- EXTRACTED MATERIAL
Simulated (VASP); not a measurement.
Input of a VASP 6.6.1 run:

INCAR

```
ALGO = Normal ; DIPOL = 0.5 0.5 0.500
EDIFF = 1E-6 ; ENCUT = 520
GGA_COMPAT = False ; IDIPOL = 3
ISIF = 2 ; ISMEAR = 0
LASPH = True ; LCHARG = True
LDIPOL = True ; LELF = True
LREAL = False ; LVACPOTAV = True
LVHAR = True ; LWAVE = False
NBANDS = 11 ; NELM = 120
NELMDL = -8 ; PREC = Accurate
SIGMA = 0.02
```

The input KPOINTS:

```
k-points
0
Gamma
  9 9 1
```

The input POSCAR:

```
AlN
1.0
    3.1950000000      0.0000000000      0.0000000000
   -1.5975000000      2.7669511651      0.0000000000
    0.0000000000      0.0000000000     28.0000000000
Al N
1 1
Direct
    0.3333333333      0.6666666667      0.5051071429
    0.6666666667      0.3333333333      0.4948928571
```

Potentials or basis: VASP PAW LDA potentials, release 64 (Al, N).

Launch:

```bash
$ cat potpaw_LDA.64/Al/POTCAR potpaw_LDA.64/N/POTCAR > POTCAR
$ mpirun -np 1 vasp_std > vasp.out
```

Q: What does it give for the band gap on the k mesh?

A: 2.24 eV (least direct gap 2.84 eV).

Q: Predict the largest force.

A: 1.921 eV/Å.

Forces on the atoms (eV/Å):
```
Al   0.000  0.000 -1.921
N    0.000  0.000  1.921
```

- WORK INSTRUCTION
Repeat the material word for word, with no line missing.

- WRITTEN SOLUTION
Simulated (VASP); not a measurement.
Input of a VASP 6.6.1 run:

INCAR

```
ALGO = Normal ; DIPOL = 0.5 0.5 0.500
EDIFF = 1E-6 ; ENCUT = 520
GGA_COMPAT = False ; IDIPOL = 3
ISIF = 2 ; ISMEAR = 0
LASPH = True ; LCHARG = True
LDIPOL = True ; LELF = True
LREAL = False ; LVACPOTAV = True
LVHAR = True ; LWAVE = False
NBANDS = 11 ; NELM = 120
NELMDL = -8 ; PREC = Accurate
SIGMA = 0.02
```

The input KPOINTS:

```
k-points
0
Gamma
  9 9 1
```

The input POSCAR:

```
AlN
1.0
    3.1950000000      0.0000000000      0.0000000000
   -1.5975000000      2.7669511651      0.0000000000
    0.0000000000      0.0000000000     28.0000000000
Al N
1 1
Direct
    0.3333333333      0.6666666667      0.5051071429
    0.6666666667      0.3333333333      0.4948928571
```

Potentials or basis: VASP PAW LDA potentials, release 64 (Al, N).

Launch:

```bash
$ cat potpaw_LDA.64/Al/POTCAR potpaw_LDA.64/N/POTCAR > POTCAR
$ mpirun -np 1 vasp_std > vasp.out
```

Q: What does it give for the band gap on the k mesh?

A: 2.24 eV (least direct gap 2.84 eV).

Q: Predict the largest force.

A: 1.921 eV/Å.

Forces on the atoms (eV/Å):
```
Al   0.000  0.000 -1.921
N    0.000  0.000  1.921
```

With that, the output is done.